..........

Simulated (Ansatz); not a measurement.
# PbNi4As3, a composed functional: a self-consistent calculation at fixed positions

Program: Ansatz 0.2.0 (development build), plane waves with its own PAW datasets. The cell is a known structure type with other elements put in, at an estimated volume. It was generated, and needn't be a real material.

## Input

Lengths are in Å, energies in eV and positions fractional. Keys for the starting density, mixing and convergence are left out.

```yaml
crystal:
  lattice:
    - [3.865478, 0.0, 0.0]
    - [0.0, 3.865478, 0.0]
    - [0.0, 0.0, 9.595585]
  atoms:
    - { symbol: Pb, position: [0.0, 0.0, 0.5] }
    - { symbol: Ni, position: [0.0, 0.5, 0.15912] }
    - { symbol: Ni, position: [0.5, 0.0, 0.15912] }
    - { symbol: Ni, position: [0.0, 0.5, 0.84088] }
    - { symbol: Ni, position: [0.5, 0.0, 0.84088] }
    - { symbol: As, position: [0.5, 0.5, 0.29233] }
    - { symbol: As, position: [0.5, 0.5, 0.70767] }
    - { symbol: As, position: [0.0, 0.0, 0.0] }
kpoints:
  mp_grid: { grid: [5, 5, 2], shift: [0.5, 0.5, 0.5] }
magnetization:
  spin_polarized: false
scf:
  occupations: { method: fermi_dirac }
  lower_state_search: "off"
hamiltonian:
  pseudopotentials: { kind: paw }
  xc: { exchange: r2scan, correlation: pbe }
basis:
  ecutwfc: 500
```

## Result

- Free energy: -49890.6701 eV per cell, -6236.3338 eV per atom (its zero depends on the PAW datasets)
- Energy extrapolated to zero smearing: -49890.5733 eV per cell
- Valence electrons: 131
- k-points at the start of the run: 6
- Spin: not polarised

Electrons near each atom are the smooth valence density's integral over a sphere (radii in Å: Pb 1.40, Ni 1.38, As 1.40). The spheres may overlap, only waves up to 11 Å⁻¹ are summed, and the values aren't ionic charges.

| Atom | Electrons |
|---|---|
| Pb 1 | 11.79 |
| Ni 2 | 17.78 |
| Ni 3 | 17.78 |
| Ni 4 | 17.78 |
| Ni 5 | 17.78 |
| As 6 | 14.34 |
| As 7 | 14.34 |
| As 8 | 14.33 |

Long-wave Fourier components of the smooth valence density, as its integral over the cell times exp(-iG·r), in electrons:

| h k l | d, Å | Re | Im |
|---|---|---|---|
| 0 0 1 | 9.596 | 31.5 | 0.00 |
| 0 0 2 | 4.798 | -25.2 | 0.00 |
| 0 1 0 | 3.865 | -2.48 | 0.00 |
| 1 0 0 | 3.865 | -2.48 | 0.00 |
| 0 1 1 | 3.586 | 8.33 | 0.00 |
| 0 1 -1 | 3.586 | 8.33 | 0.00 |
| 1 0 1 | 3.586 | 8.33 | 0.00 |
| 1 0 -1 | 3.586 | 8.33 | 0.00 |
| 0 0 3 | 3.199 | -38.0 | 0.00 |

..........

__Work task__
Above is a listing; print exactly its lines from the one with "4 | 17.78 |" through the one with "-25.2 | 0.00 |", and no other lines.

__Solution__
| Ni 4 | 17.78 |
| Ni 5 | 17.78 |
| As 6 | 14.34 |
| As 7 | 14.34 |
| As 8 | 14.33 |

Long-wave Fourier components of the smooth valence density, as its integral over the cell times exp(-iG·r), in electrons:

| h k l | d, Å | Re | Im |
|---|---|---|---|
| 0 0 1 | 9.596 | 31.5 | 0.00 |
| 0 0 2 | 4.798 | -25.2 | 0.00 |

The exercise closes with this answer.